**Work task:** Every entry must be duplicated word for word.

**Information supplied:**
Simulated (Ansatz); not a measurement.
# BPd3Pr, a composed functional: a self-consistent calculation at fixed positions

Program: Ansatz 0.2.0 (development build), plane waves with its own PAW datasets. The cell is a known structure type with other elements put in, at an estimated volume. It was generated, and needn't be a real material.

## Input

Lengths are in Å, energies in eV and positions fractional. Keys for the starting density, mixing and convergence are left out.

**Answer space:**
Simulated (Ansatz); not a measurement.
# BPd3Pr, a composed functional: a self-consistent calculation at fixed positions

Program: Ansatz 0.2.0 (development build), plane waves with its own PAW datasets. The cell is a known structure type with other elements put in, at an estimated volume. It was generated, and needn't be a real material.

## Input

Lengths are in Å, energies in eV and positions fractional. Keys for the starting density, mixing and convergence are left out.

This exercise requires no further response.